Write out the data that follows. Keep every character unchanged.

-------- SUPPLIED ENTRIES --------

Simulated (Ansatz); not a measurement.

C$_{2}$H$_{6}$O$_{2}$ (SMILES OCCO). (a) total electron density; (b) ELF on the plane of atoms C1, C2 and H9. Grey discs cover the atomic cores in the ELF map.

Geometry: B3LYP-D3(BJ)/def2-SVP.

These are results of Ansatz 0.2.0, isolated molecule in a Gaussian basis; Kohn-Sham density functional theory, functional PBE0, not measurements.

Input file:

--------

■ **RESPONSE BOX**:
Simulated (Ansatz); not a measurement.

C$_{2}$H$_{6}$O$_{2}$ (SMILES OCCO). (a) total electron density; (b) ELF on the plane of atoms C1, C2 and H9. Grey discs cover the atomic cores in the ELF map.

Geometry: B3LYP-D3(BJ)/def2-SVP.

These are results of Ansatz 0.2.0, isolated molecule in a Gaussian basis; Kohn-Sham density functional theory, functional PBE0, not measurements.

Input file:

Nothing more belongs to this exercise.